■ **Work task**
All of the entries should be written out again exactly.

■ **Exercise data**
= = = = =

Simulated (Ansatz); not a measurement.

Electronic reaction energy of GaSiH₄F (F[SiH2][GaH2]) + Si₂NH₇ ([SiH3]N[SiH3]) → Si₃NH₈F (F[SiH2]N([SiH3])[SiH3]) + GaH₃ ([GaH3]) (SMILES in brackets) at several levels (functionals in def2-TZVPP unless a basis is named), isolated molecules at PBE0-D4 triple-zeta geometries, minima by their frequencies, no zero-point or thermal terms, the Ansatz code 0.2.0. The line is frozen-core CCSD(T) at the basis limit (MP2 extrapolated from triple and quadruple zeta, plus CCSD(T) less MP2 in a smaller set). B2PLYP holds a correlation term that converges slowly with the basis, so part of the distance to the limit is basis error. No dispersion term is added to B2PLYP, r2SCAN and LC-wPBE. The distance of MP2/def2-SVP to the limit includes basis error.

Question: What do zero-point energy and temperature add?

= = = = =

■ **Solution**
Simulated (Ansatz); not a measurement.

Electronic reaction energy of GaSiH₄F (F[SiH2][GaH2]) + Si₂NH₇ ([SiH3]N[SiH3]) → Si₃NH₈F (F[SiH2]N([SiH3])[SiH3]) + GaH₃ ([GaH3]) (SMILES in brackets) at several levels (functionals in def2-TZVPP unless a basis is named), isolated molecules at PBE0-D4 triple-zeta geometries, minima by their frequencies, no zero-point or thermal terms, the Ansatz code 0.2.0. The line is frozen-core CCSD(T) at the basis limit (MP2 extrapolated from triple and quadruple zeta, plus CCSD(T) less MP2 in a smaller set). B2PLYP holds a correlation term that converges slowly with the basis, so part of the distance to the limit is basis error. No dispersion term is added to B2PLYP, r2SCAN and LC-wPBE. The distance of MP2/def2-SVP to the limit includes basis error.

Question: What do zero-point energy and temperature add?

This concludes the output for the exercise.